==========
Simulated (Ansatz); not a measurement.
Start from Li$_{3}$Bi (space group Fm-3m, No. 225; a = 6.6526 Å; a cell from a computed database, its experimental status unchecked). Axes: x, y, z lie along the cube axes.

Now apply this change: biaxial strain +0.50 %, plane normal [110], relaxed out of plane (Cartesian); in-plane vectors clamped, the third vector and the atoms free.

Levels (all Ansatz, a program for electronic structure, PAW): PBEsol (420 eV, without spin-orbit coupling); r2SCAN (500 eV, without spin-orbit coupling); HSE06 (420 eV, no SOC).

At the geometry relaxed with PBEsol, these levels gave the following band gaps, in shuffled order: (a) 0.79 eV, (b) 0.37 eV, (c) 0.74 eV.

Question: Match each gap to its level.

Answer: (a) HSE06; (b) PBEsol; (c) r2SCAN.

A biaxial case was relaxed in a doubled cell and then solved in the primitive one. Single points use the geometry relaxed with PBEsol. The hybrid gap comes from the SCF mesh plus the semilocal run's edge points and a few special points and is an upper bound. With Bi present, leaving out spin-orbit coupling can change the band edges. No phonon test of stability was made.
==========

Exercise: Only the lines from the start of the material through the line bearing "Now apply this" are needed, restated exactly, with both end lines included.

Expected answer:
Simulated (Ansatz); not a measurement.
Start from Li$_{3}$Bi (space group Fm-3m, No. 225; a = 6.6526 Å; a cell from a computed database, its experimental status unchecked). Axes: x, y, z lie along the cube axes.

Now apply this change: biaxial strain +0.50 %, plane normal [110], relaxed out of plane (Cartesian); in-plane vectors clamped, the third vector and the atoms free.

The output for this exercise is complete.